§ GIVEN DATA
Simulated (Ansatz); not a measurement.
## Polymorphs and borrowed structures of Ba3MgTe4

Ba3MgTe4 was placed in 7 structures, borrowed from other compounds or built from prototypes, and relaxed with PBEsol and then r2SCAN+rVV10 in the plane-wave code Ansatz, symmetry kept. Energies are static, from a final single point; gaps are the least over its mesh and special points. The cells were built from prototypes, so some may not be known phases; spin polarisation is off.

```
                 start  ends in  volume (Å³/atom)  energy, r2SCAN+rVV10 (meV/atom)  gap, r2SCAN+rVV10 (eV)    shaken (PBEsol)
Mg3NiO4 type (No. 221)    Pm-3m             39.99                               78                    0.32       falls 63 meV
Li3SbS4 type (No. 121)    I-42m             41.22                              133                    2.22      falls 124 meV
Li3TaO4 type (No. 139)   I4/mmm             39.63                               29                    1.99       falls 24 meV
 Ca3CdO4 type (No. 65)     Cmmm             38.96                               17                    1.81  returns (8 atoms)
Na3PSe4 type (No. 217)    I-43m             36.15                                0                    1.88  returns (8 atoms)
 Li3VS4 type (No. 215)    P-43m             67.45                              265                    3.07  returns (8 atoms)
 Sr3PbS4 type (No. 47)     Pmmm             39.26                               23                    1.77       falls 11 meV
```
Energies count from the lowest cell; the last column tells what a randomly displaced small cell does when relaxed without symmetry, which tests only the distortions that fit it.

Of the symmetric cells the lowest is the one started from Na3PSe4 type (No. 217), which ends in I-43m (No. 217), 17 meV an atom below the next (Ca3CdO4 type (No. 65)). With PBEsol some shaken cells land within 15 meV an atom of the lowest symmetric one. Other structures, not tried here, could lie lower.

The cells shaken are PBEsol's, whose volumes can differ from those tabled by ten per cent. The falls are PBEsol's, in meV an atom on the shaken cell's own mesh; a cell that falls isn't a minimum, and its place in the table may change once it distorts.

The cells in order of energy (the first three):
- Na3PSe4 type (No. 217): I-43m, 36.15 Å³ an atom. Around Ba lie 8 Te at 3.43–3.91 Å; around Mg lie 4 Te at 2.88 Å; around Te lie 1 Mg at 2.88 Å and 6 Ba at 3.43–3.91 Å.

§ WORK ORDER
Repeat the entries verbatim through the line with "## Polymorphs and".

§ WRITTEN SOLUTION
Simulated (Ansatz); not a measurement.
## Polymorphs and borrowed structures of Ba3MgTe4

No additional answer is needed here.